━━━━━━━━━━━━━━━━━━━━

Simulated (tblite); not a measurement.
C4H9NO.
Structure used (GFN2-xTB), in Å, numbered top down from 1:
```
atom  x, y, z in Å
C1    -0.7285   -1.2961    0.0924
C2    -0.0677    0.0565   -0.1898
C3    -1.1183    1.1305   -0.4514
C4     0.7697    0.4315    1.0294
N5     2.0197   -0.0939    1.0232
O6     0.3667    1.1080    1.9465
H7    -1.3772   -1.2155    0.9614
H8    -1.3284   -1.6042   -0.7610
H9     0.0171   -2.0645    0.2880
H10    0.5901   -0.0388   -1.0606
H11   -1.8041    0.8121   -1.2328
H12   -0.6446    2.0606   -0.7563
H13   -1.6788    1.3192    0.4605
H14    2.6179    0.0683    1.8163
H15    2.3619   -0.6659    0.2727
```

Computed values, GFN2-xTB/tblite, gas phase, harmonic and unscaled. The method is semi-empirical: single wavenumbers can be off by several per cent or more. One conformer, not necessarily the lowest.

━━━━━━━━━━━━━━━━━━━━

Required action
All of the entries above must be quoted exactly.

Expected answer
Simulated (tblite); not a measurement.
C4H9NO.
Structure used (GFN2-xTB), in Å, numbered top down from 1:
```
atom  x, y, z in Å
C1    -0.7285   -1.2961    0.0924
C2    -0.0677    0.0565   -0.1898
C3    -1.1183    1.1305   -0.4514
C4     0.7697    0.4315    1.0294
N5     2.0197   -0.0939    1.0232
O6     0.3667    1.1080    1.9465
H7    -1.3772   -1.2155    0.9614
H8    -1.3284   -1.6042   -0.7610
H9     0.0171   -2.0645    0.2880
H10    0.5901   -0.0388   -1.0606
H11   -1.8041    0.8121   -1.2328
H12   -0.6446    2.0606   -0.7563
H13   -1.6788    1.3192    0.4605
H14    2.6179    0.0683    1.8163
H15    2.3619   -0.6659    0.2727
```

Computed values, GFN2-xTB/tblite, gas phase, harmonic and unscaled. The method is semi-empirical: single wavenumbers can be off by several per cent or more. One conformer, not necessarily the lowest.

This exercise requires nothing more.